# Work instruction:
Keeping every word intact, reproduce all of the records.

======== Entries provided

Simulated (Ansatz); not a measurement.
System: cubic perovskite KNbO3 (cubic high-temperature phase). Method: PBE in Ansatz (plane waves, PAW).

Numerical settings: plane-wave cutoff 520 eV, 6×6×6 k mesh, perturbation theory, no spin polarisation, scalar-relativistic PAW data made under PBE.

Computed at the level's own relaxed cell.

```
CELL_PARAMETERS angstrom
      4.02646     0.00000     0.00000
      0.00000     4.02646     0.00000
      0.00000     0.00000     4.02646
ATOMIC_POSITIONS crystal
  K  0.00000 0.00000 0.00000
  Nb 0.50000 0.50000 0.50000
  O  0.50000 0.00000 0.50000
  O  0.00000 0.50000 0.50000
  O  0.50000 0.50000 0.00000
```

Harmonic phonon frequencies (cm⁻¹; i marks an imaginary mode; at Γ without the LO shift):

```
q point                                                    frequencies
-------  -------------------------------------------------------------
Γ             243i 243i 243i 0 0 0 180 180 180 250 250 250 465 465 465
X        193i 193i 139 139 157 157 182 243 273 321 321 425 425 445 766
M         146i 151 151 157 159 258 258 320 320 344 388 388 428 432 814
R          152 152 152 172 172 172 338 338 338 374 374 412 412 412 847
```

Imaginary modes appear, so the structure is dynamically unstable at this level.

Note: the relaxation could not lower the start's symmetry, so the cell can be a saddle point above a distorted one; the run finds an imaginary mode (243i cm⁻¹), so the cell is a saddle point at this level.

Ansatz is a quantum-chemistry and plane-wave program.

================

# Written reply:
Simulated (Ansatz); not a measurement.
System: cubic perovskite KNbO3 (cubic high-temperature phase). Method: PBE in Ansatz (plane waves, PAW).

Numerical settings: plane-wave cutoff 520 eV, 6×6×6 k mesh, perturbation theory, no spin polarisation, scalar-relativistic PAW data made under PBE.

Computed at the level's own relaxed cell.

```
CELL_PARAMETERS angstrom
      4.02646     0.00000     0.00000
      0.00000     4.02646     0.00000
      0.00000     0.00000     4.02646
ATOMIC_POSITIONS crystal
  K  0.00000 0.00000 0.00000
  Nb 0.50000 0.50000 0.50000
  O  0.50000 0.00000 0.50000
  O  0.00000 0.50000 0.50000
  O  0.50000 0.50000 0.00000
```

Harmonic phonon frequencies (cm⁻¹; i marks an imaginary mode; at Γ without the LO shift):

```
q point                                                    frequencies
-------  -------------------------------------------------------------
Γ             243i 243i 243i 0 0 0 180 180 180 250 250 250 465 465 465
X        193i 193i 139 139 157 157 182 243 273 321 321 425 425 445 766
M         146i 151 151 157 159 258 258 320 320 344 388 388 428 432 814
R          152 152 152 172 172 172 338 338 338 374 374 412 412 412 847
```

Imaginary modes appear, so the structure is dynamically unstable at this level.

Note: the relaxation could not lower the start's symmetry, so the cell can be a saddle point above a distorted one; the run finds an imaginary mode (243i cm⁻¹), so the cell is a saddle point at this level.

Ansatz is a quantum-chemistry and plane-wave program.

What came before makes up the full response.